# # # # #

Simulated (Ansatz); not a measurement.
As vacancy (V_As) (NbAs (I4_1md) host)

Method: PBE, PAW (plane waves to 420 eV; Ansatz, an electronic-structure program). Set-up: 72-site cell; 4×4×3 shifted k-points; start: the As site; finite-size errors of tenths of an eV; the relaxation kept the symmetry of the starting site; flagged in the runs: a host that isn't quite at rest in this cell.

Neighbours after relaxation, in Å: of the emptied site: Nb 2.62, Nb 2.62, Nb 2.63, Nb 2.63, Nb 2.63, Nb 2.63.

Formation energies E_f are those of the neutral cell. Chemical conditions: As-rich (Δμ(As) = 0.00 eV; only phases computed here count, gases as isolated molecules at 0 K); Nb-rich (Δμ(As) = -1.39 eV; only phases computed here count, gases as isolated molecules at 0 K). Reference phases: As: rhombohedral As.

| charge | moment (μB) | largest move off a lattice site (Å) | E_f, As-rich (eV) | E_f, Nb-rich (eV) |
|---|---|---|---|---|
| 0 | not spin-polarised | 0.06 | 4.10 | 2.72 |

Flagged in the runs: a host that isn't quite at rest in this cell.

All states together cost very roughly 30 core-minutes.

# # # # #

Word for word, reproduce the listing above from its start up to and including the line that has "Formation energies E_f". Give only those lines.

Simulated (Ansatz); not a measurement.
As vacancy (V_As) (NbAs (I4_1md) host)

Method: PBE, PAW (plane waves to 420 eV; Ansatz, an electronic-structure program). Set-up: 72-site cell; 4×4×3 shifted k-points; start: the As site; finite-size errors of tenths of an eV; the relaxation kept the symmetry of the starting site; flagged in the runs: a host that isn't quite at rest in this cell.

Neighbours after relaxation, in Å: of the emptied site: Nb 2.62, Nb 2.62, Nb 2.63, Nb 2.63, Nb 2.63, Nb 2.63.

Formation energies E_f are those of the neutral cell. Chemical conditions: As-rich (Δμ(As) = 0.00 eV; only phases computed here count, gases as isolated molecules at 0 K); Nb-rich (Δμ(As) = -1.39 eV; only phases computed here count, gases as isolated molecules at 0 K). Reference phases: As: rhombohedral As.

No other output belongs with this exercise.